- [Excerpted records]:
:::::
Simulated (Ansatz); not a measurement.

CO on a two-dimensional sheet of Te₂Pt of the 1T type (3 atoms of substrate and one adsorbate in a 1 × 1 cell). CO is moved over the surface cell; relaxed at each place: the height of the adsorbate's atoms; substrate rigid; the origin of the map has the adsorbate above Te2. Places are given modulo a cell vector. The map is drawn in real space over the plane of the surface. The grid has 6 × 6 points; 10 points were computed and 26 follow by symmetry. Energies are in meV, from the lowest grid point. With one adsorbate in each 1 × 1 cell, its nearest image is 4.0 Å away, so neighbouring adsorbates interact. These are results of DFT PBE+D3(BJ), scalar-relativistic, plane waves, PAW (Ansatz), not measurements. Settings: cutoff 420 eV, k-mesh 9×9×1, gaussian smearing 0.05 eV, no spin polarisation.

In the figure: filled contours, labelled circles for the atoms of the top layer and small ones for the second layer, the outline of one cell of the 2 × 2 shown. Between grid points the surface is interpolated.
:::::

- [Brief]: Please give back only the lines between the first line of the entries and the line with "CO on a two-dimensional", both ends included, word for word.

- [Expected answer]:
Simulated (Ansatz); not a measurement.

CO on a two-dimensional sheet of Te₂Pt of the 1T type (3 atoms of substrate and one adsorbate in a 1 × 1 cell). CO is moved over the surface cell; relaxed at each place: the height of the adsorbate's atoms; substrate rigid; the origin of the map has the adsorbate above Te2. Places are given modulo a cell vector. The map is drawn in real space over the plane of the surface. The grid has 6 × 6 points; 10 points were computed and 26 follow by symmetry. Energies are in meV, from the lowest grid point. With one adsorbate in each 1 × 1 cell, its nearest image is 4.0 Å away, so neighbouring adsorbates interact. These are results of DFT PBE+D3(BJ), scalar-relativistic, plane waves, PAW (Ansatz), not measurements. Settings: cutoff 420 eV, k-mesh 9×9×1, gaussian smearing 0.05 eV, no spin polarisation.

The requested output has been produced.